◆ GIVEN DATA:
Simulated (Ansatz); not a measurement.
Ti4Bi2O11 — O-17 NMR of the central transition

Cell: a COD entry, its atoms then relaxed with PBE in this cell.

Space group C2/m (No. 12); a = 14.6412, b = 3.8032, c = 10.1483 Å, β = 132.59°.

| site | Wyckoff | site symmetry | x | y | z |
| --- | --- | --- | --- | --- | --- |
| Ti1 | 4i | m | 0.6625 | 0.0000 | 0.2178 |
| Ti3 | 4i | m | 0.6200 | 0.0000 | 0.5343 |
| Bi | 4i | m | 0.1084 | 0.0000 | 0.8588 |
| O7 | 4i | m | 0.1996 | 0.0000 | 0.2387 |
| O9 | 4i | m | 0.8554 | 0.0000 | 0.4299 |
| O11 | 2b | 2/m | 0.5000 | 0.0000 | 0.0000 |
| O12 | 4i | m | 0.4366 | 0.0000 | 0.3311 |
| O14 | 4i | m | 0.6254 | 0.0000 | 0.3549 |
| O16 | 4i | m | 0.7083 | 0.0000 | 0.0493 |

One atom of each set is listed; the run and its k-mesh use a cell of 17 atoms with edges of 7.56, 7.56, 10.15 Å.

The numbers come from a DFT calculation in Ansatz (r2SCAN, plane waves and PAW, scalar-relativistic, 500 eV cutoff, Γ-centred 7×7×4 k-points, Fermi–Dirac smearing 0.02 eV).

◆ WORK REQUEST: Word for word, output the lines of the data from its first line through the line where "One atom of" appears, and stop there.

◆ RESPONSE AREA:
Simulated (Ansatz); not a measurement.
Ti4Bi2O11 — O-17 NMR of the central transition

Cell: a COD entry, its atoms then relaxed with PBE in this cell.

Space group C2/m (No. 12); a = 14.6412, b = 3.8032, c = 10.1483 Å, β = 132.59°.

| site | Wyckoff | site symmetry | x | y | z |
| --- | --- | --- | --- | --- | --- |
| Ti1 | 4i | m | 0.6625 | 0.0000 | 0.2178 |
| Ti3 | 4i | m | 0.6200 | 0.0000 | 0.5343 |
| Bi | 4i | m | 0.1084 | 0.0000 | 0.8588 |
| O7 | 4i | m | 0.1996 | 0.0000 | 0.2387 |
| O9 | 4i | m | 0.8554 | 0.0000 | 0.4299 |
| O11 | 2b | 2/m | 0.5000 | 0.0000 | 0.0000 |
| O12 | 4i | m | 0.4366 | 0.0000 | 0.3311 |
| O14 | 4i | m | 0.6254 | 0.0000 | 0.3549 |
| O16 | 4i | m | 0.7083 | 0.0000 | 0.0493 |

One atom of each set is listed; the run and its k-mesh use a cell of 17 atoms with edges of 7.56, 7.56, 10.15 Å.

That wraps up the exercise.